## Listed records
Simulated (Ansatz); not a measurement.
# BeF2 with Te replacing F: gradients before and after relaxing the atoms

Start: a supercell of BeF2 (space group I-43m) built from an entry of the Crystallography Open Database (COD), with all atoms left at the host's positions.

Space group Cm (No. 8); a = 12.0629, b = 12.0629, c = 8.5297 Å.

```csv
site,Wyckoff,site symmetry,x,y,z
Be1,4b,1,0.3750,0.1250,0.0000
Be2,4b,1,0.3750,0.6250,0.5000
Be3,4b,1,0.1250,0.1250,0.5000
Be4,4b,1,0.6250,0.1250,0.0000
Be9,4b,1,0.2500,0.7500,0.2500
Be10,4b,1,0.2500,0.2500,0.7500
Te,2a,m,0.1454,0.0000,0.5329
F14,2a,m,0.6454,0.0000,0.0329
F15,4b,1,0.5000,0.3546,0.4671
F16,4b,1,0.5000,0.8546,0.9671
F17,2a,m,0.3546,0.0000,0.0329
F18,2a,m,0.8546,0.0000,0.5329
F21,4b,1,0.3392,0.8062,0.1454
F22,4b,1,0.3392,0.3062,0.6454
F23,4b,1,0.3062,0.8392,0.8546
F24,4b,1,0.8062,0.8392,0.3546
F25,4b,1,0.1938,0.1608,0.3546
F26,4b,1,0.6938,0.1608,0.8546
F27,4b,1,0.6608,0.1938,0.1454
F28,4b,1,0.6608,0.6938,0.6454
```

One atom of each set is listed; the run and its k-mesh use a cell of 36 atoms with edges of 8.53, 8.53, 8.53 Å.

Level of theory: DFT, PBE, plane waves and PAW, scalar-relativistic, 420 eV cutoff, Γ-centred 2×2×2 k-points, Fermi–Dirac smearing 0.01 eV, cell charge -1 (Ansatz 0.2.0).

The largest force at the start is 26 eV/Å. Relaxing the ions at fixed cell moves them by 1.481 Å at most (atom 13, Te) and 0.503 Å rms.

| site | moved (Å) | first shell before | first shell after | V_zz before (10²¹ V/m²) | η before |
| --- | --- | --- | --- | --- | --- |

## Assignment
When copying the data above, please keep exactly the lines from its first line through the line with "V/m²) | η before |", both ends included, and drop the rest.

## Your response
Simulated (Ansatz); not a measurement.
# BeF2 with Te replacing F: gradients before and after relaxing the atoms

Start: a supercell of BeF2 (space group I-43m) built from an entry of the Crystallography Open Database (COD), with all atoms left at the host's positions.

Space group Cm (No. 8); a = 12.0629, b = 12.0629, c = 8.5297 Å.

```csv
site,Wyckoff,site symmetry,x,y,z
Be1,4b,1,0.3750,0.1250,0.0000
Be2,4b,1,0.3750,0.6250,0.5000
Be3,4b,1,0.1250,0.1250,0.5000
Be4,4b,1,0.6250,0.1250,0.0000
Be9,4b,1,0.2500,0.7500,0.2500
Be10,4b,1,0.2500,0.2500,0.7500
Te,2a,m,0.1454,0.0000,0.5329
F14,2a,m,0.6454,0.0000,0.0329
F15,4b,1,0.5000,0.3546,0.4671
F16,4b,1,0.5000,0.8546,0.9671
F17,2a,m,0.3546,0.0000,0.0329
F18,2a,m,0.8546,0.0000,0.5329
F21,4b,1,0.3392,0.8062,0.1454
F22,4b,1,0.3392,0.3062,0.6454
F23,4b,1,0.3062,0.8392,0.8546
F24,4b,1,0.8062,0.8392,0.3546
F25,4b,1,0.1938,0.1608,0.3546
F26,4b,1,0.6938,0.1608,0.8546
F27,4b,1,0.6608,0.1938,0.1454
F28,4b,1,0.6608,0.6938,0.6454
```

One atom of each set is listed; the run and its k-mesh use a cell of 36 atoms with edges of 8.53, 8.53, 8.53 Å.

Level of theory: DFT, PBE, plane waves and PAW, scalar-relativistic, 420 eV cutoff, Γ-centred 2×2×2 k-points, Fermi–Dirac smearing 0.01 eV, cell charge -1 (Ansatz 0.2.0).

The largest force at the start is 26 eV/Å. Relaxing the ions at fixed cell moves them by 1.481 Å at most (atom 13, Te) and 0.503 Å rms.

| site | moved (Å) | first shell before | first shell after | V_zz before (10²¹ V/m²) | η before |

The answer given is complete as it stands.